DATA SUPPLIED:
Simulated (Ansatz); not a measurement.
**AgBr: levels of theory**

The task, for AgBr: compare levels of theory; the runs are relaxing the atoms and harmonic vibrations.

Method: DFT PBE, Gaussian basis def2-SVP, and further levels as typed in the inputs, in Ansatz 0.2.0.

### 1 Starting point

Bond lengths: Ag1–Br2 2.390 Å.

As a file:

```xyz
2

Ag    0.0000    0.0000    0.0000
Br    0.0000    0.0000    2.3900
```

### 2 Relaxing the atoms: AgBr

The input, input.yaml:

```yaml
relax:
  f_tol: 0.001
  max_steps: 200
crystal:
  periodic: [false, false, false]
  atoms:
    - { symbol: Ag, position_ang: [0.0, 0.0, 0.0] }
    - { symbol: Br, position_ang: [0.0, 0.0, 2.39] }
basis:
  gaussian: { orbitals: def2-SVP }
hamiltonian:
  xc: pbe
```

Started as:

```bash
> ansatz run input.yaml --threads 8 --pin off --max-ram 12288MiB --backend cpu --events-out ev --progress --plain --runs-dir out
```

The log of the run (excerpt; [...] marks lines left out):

EXERCISE:
Going down from the first line of the entries above, restate each line word for word until the line holding "Method: DFT PBE, Gaussian" is done.

ANSWER SECTION:
Simulated (Ansatz); not a measurement.
**AgBr: levels of theory**

The task, for AgBr: compare levels of theory; the runs are relaxing the atoms and harmonic vibrations.

Method: DFT PBE, Gaussian basis def2-SVP, and further levels as typed in the inputs, in Ansatz 0.2.0.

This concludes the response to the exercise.